[Work instruction]: Print the first line of the material below and each line after it, exactly as written, ending with the line that contains "Does the neutral".

*****

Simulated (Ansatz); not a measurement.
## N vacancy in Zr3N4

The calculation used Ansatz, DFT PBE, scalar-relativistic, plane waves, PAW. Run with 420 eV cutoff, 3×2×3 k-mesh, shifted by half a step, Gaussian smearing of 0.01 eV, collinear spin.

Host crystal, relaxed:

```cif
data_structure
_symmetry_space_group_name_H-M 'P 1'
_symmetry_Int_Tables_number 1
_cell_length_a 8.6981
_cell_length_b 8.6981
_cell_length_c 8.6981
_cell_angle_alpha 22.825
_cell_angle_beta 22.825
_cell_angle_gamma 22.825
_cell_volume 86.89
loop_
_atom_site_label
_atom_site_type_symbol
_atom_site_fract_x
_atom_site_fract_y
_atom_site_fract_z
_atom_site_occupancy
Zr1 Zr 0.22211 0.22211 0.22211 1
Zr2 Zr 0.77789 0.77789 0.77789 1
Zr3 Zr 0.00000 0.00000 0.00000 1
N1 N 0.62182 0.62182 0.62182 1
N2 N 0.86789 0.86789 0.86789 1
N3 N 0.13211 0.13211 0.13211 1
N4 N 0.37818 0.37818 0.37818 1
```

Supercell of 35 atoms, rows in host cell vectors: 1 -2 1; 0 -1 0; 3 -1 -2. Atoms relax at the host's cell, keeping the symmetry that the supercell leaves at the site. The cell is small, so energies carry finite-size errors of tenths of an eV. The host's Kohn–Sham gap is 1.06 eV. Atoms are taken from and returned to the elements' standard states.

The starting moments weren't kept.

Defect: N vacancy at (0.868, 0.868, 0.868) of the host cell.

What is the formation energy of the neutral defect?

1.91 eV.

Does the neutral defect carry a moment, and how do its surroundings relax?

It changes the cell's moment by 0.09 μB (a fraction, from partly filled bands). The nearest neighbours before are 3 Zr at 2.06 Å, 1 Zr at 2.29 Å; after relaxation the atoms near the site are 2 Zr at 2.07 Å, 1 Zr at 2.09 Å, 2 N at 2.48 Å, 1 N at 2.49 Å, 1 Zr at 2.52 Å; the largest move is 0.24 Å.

*****

[Written response]:
Simulated (Ansatz); not a measurement.
## N vacancy in Zr3N4

The calculation used Ansatz, DFT PBE, scalar-relativistic, plane waves, PAW. Run with 420 eV cutoff, 3×2×3 k-mesh, shifted by half a step, Gaussian smearing of 0.01 eV, collinear spin.

Host crystal, relaxed:

```cif
data_structure
_symmetry_space_group_name_H-M 'P 1'
_symmetry_Int_Tables_number 1
_cell_length_a 8.6981
_cell_length_b 8.6981
_cell_length_c 8.6981
_cell_angle_alpha 22.825
_cell_angle_beta 22.825
_cell_angle_gamma 22.825
_cell_volume 86.89
loop_
_atom_site_label
_atom_site_type_symbol
_atom_site_fract_x
_atom_site_fract_y
_atom_site_fract_z
_atom_site_occupancy
Zr1 Zr 0.22211 0.22211 0.22211 1
Zr2 Zr 0.77789 0.77789 0.77789 1
Zr3 Zr 0.00000 0.00000 0.00000 1
N1 N 0.62182 0.62182 0.62182 1
N2 N 0.86789 0.86789 0.86789 1
N3 N 0.13211 0.13211 0.13211 1
N4 N 0.37818 0.37818 0.37818 1
```

Supercell of 35 atoms, rows in host cell vectors: 1 -2 1; 0 -1 0; 3 -1 -2. Atoms relax at the host's cell, keeping the symmetry that the supercell leaves at the site. The cell is small, so energies carry finite-size errors of tenths of an eV. The host's Kohn–Sham gap is 1.06 eV. Atoms are taken from and returned to the elements' standard states.

The starting moments weren't kept.

Defect: N vacancy at (0.868, 0.868, 0.868) of the host cell.

What is the formation energy of the neutral defect?

1.91 eV.

Does the neutral defect carry a moment, and how do its surroundings relax?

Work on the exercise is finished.